[Required action] The lines to repeat are those below from the one containing "0.0241 | -1.8145 |" down to the one containing "-1.2124 | 0.2466 |", both included; reproduce them exactly and nothing else.

[Supplied material]
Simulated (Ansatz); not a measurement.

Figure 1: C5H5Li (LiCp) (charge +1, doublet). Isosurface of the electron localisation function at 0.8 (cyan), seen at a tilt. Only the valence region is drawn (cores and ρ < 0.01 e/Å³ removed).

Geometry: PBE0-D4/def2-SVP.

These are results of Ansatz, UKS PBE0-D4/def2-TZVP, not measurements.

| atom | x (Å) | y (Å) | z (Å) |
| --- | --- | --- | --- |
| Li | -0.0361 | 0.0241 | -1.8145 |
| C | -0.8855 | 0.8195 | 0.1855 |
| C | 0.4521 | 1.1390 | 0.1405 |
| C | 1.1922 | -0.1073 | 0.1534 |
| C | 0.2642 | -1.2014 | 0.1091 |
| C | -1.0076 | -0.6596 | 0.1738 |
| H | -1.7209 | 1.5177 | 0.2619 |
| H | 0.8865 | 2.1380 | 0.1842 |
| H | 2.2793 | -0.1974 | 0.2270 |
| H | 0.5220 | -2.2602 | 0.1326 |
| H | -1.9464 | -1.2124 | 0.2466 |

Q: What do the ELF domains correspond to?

[Task result]
| Li | -0.0361 | 0.0241 | -1.8145 |
| C | -0.8855 | 0.8195 | 0.1855 |
| C | 0.4521 | 1.1390 | 0.1405 |
| C | 1.1922 | -0.1073 | 0.1534 |
| C | 0.2642 | -1.2014 | 0.1091 |
| C | -1.0076 | -0.6596 | 0.1738 |
| H | -1.7209 | 1.5177 | 0.2619 |
| H | 0.8865 | 2.1380 | 0.1842 |
| H | 2.2793 | -0.1974 | 0.2270 |
| H | 0.5220 | -2.2602 | 0.1326 |
| H | -1.9464 | -1.2124 | 0.2466 |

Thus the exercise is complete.